----- DATA FOR REVIEW -----

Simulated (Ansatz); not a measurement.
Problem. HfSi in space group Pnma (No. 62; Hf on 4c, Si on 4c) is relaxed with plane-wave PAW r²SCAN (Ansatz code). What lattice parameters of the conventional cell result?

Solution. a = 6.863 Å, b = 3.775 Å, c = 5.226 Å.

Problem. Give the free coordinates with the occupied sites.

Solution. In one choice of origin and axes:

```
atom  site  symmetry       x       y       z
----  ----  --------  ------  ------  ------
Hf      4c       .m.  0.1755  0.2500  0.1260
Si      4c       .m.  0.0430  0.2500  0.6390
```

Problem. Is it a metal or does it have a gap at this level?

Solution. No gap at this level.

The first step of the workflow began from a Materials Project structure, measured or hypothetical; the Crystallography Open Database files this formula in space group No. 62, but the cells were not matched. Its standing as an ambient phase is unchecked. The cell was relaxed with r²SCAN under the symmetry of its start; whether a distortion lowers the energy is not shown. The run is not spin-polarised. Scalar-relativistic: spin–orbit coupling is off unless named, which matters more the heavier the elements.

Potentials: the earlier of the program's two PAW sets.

-----

ACTION ITEM
Restate each record above word for word.

EXERCISE SOLUTION
Simulated (Ansatz); not a measurement.
Problem. HfSi in space group Pnma (No. 62; Hf on 4c, Si on 4c) is relaxed with plane-wave PAW r²SCAN (Ansatz code). What lattice parameters of the conventional cell result?

Solution. a = 6.863 Å, b = 3.775 Å, c = 5.226 Å.

Problem. Give the free coordinates with the occupied sites.

Solution. In one choice of origin and axes:

```
atom  site  symmetry       x       y       z
----  ----  --------  ------  ------  ------
Hf      4c       .m.  0.1755  0.2500  0.1260
Si      4c       .m.  0.0430  0.2500  0.6390
```

Problem. Is it a metal or does it have a gap at this level?

Solution. No gap at this level.

The first step of the workflow began from a Materials Project structure, measured or hypothetical; the Crystallography Open Database files this formula in space group No. 62, but the cells were not matched. Its standing as an ambient phase is unchecked. The cell was relaxed with r²SCAN under the symmetry of its start; whether a distortion lowers the energy is not shown. The run is not spin-polarised. Scalar-relativistic: spin–orbit coupling is off unless named, which matters more the heavier the elements.

Potentials: the earlier of the program's two PAW sets.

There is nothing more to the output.